■ Action item:
Write the data out again, matching every line exactly.

━━ Data excerpts ━━

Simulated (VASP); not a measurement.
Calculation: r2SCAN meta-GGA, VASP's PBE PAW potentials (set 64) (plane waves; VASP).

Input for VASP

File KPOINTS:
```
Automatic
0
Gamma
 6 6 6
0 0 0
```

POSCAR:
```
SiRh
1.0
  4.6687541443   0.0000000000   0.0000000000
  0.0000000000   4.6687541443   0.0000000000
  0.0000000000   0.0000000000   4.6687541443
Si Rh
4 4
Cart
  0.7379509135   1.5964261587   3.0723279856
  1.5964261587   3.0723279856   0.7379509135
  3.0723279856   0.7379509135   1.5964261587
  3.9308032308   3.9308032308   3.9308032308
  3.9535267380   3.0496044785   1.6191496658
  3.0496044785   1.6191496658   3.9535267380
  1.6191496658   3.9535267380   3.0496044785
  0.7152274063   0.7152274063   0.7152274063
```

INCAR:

━━━

■ Expected answer:
Simulated (VASP); not a measurement.
Calculation: r2SCAN meta-GGA, VASP's PBE PAW potentials (set 64) (plane waves; VASP).

Input for VASP

File KPOINTS:
```
Automatic
0
Gamma
 6 6 6
0 0 0
```

POSCAR:
```
SiRh
1.0
  4.6687541443   0.0000000000   0.0000000000
  0.0000000000   4.6687541443   0.0000000000
  0.0000000000   0.0000000000   4.6687541443
Si Rh
4 4
Cart
  0.7379509135   1.5964261587   3.0723279856
  1.5964261587   3.0723279856   0.7379509135
  3.0723279856   0.7379509135   1.5964261587
  3.9308032308   3.9308032308   3.9308032308
  3.9535267380   3.0496044785   1.6191496658
  3.0496044785   1.6191496658   3.9535267380
  1.6191496658   3.9535267380   3.0496044785
  0.7152274063   0.7152274063   0.7152274063
```

INCAR:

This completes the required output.